Work order: Set down each record exactly as written.

[Given entries — start]

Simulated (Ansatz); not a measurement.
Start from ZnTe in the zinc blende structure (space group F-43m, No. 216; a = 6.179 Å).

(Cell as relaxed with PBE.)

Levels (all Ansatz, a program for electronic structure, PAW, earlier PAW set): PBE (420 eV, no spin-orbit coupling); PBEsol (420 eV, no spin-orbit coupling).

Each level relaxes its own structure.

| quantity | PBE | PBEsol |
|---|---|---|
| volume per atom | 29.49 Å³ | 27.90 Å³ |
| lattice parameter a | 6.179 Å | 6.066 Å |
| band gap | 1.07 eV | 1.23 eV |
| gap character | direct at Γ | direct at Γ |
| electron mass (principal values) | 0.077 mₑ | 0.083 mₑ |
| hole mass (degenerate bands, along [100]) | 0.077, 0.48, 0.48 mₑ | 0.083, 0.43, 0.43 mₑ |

[Given entries — finish]

Response:
Simulated (Ansatz); not a measurement.
Start from ZnTe in the zinc blende structure (space group F-43m, No. 216; a = 6.179 Å).

(Cell as relaxed with PBE.)

Levels (all Ansatz, a program for electronic structure, PAW, earlier PAW set): PBE (420 eV, no spin-orbit coupling); PBEsol (420 eV, no spin-orbit coupling).

Each level relaxes its own structure.

| quantity | PBE | PBEsol |
|---|---|---|
| volume per atom | 29.49 Å³ | 27.90 Å³ |
| lattice parameter a | 6.179 Å | 6.066 Å |
| band gap | 1.07 eV | 1.23 eV |
| gap character | direct at Γ | direct at Γ |
| electron mass (principal values) | 0.077 mₑ | 0.083 mₑ |
| hole mass (degenerate bands, along [100]) | 0.077, 0.48, 0.48 mₑ | 0.083, 0.43, 0.43 mₑ |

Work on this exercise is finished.